- [Activity]: The response should contain every entry, reproduced exactly.

- [Data for review]:

- Opening Delimiter -

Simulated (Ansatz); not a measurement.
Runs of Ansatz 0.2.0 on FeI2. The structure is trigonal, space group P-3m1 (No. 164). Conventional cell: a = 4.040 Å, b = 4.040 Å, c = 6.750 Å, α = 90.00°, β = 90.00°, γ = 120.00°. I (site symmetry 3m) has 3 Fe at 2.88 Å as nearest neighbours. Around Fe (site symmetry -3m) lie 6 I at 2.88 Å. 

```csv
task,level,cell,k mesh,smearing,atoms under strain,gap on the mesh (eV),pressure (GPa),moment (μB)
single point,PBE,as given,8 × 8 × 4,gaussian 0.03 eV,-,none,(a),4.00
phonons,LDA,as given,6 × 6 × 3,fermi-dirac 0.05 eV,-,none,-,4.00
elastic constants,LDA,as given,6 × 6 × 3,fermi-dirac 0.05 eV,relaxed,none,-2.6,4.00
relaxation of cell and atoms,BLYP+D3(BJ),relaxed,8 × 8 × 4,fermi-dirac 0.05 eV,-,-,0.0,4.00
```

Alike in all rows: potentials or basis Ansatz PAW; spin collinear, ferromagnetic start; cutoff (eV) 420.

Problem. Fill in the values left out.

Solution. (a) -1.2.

- Closing Delimiter -

- [Response box]:
Simulated (Ansatz); not a measurement.
Runs of Ansatz 0.2.0 on FeI2. The structure is trigonal, space group P-3m1 (No. 164). Conventional cell: a = 4.040 Å, b = 4.040 Å, c = 6.750 Å, α = 90.00°, β = 90.00°, γ = 120.00°. I (site symmetry 3m) has 3 Fe at 2.88 Å as nearest neighbours. Around Fe (site symmetry -3m) lie 6 I at 2.88 Å. 

```csv
task,level,cell,k mesh,smearing,atoms under strain,gap on the mesh (eV),pressure (GPa),moment (μB)
single point,PBE,as given,8 × 8 × 4,gaussian 0.03 eV,-,none,(a),4.00
phonons,LDA,as given,6 × 6 × 3,fermi-dirac 0.05 eV,-,none,-,4.00
elastic constants,LDA,as given,6 × 6 × 3,fermi-dirac 0.05 eV,relaxed,none,-2.6,4.00
relaxation of cell and atoms,BLYP+D3(BJ),relaxed,8 × 8 × 4,fermi-dirac 0.05 eV,-,-,0.0,4.00
```

Alike in all rows: potentials or basis Ansatz PAW; spin collinear, ferromagnetic start; cutoff (eV) 420.

Problem. Fill in the values left out.

Solution. (a) -1.2.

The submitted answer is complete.